→ **ASSIGNMENT**:
In the entries below, find the line with "In full for" and print exactly every line from there up to and including the line with "[Logs are printed", with no other lines.

[Start of section]
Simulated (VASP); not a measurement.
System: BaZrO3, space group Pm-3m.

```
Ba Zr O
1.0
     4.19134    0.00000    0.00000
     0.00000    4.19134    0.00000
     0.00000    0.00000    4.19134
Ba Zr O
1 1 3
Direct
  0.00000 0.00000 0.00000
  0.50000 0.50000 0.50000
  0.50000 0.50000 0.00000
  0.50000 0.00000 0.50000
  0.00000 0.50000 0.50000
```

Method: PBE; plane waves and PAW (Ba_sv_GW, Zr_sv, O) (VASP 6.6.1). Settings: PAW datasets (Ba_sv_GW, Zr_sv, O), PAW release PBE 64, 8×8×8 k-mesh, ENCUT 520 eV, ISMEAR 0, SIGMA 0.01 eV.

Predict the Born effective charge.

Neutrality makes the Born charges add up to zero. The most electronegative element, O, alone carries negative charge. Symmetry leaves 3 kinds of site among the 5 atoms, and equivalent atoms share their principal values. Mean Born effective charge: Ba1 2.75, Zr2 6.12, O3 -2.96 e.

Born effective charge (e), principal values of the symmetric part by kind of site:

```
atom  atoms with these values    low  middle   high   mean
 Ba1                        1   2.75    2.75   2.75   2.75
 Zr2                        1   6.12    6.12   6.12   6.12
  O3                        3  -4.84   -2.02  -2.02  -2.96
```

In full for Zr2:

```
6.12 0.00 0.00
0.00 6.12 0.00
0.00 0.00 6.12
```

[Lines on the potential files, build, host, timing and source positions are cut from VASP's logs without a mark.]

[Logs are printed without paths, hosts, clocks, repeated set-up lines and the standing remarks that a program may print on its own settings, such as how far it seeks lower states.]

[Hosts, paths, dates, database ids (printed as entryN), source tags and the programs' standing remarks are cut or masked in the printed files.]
[End of section]

→ **YOUR RESPONSE**:
In full for Zr2:

```
6.12 0.00 0.00
0.00 6.12 0.00
0.00 0.00 6.12
```

[Lines on the potential files, build, host, timing and source positions are cut from VASP's logs without a mark.]

[Logs are printed without paths, hosts, clocks, repeated set-up lines and the standing remarks that a program may print on its own settings, such as how far it seeks lower states.]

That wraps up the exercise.